[Start of Attachment]
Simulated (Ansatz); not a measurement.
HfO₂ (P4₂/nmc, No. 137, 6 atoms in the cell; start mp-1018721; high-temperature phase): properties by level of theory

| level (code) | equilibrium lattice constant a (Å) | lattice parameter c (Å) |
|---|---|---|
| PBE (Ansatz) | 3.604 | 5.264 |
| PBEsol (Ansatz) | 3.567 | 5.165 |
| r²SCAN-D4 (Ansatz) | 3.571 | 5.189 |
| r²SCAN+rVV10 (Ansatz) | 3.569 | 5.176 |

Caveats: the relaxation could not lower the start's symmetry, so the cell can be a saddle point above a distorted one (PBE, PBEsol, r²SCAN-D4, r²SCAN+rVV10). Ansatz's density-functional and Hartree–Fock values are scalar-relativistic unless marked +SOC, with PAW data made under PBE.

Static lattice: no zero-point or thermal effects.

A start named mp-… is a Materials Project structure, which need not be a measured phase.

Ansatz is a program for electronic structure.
[End of Attachment]

- [WORK REQUEST]: Could the entire listing be reproduced without any alteration?

- [WRITTEN REPLY]:
Simulated (Ansatz); not a measurement.
HfO₂ (P4₂/nmc, No. 137, 6 atoms in the cell; start mp-1018721; high-temperature phase): properties by level of theory

| level (code) | equilibrium lattice constant a (Å) | lattice parameter c (Å) |
|---|---|---|
| PBE (Ansatz) | 3.604 | 5.264 |
| PBEsol (Ansatz) | 3.567 | 5.165 |
| r²SCAN-D4 (Ansatz) | 3.571 | 5.189 |
| r²SCAN+rVV10 (Ansatz) | 3.569 | 5.176 |

Caveats: the relaxation could not lower the start's symmetry, so the cell can be a saddle point above a distorted one (PBE, PBEsol, r²SCAN-D4, r²SCAN+rVV10). Ansatz's density-functional and Hartree–Fock values are scalar-relativistic unless marked +SOC, with PAW data made under PBE.

Static lattice: no zero-point or thermal effects.

A start named mp-… is a Materials Project structure, which need not be a measured phase.

Ansatz is a program for electronic structure.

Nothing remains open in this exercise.